### ASSIGNMENT
Up to and including the line that contains "10 | 0.535 |", return every line from the start of the data, unchanged.

### INFORMATION SUPPLIED
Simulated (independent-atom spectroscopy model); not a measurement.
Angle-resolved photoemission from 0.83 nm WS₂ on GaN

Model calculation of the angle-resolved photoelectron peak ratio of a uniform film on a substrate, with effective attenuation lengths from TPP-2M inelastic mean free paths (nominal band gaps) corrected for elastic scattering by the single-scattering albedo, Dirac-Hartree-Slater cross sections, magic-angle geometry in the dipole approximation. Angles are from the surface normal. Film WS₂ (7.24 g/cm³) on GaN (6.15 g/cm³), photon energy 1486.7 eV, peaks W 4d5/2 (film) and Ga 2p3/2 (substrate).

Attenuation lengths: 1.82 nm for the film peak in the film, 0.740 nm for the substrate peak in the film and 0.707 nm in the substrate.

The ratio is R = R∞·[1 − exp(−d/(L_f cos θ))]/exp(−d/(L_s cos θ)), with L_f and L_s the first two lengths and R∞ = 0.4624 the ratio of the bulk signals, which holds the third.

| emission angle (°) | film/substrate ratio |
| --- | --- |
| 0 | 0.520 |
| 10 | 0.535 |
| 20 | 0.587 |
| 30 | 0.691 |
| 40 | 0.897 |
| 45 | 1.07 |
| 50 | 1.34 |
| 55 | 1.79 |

### YOUR RESPONSE
Simulated (independent-atom spectroscopy model); not a measurement.
Angle-resolved photoemission from 0.83 nm WS₂ on GaN

Model calculation of the angle-resolved photoelectron peak ratio of a uniform film on a substrate, with effective attenuation lengths from TPP-2M inelastic mean free paths (nominal band gaps) corrected for elastic scattering by the single-scattering albedo, Dirac-Hartree-Slater cross sections, magic-angle geometry in the dipole approximation. Angles are from the surface normal. Film WS₂ (7.24 g/cm³) on GaN (6.15 g/cm³), photon energy 1486.7 eV, peaks W 4d5/2 (film) and Ga 2p3/2 (substrate).

Attenuation lengths: 1.82 nm for the film peak in the film, 0.740 nm for the substrate peak in the film and 0.707 nm in the substrate.

The ratio is R = R∞·[1 − exp(−d/(L_f cos θ))]/exp(−d/(L_s cos θ)), with L_f and L_s the first two lengths and R∞ = 0.4624 the ratio of the bulk signals, which holds the third.

| emission angle (°) | film/substrate ratio |
| --- | --- |
| 0 | 0.520 |
| 10 | 0.535 |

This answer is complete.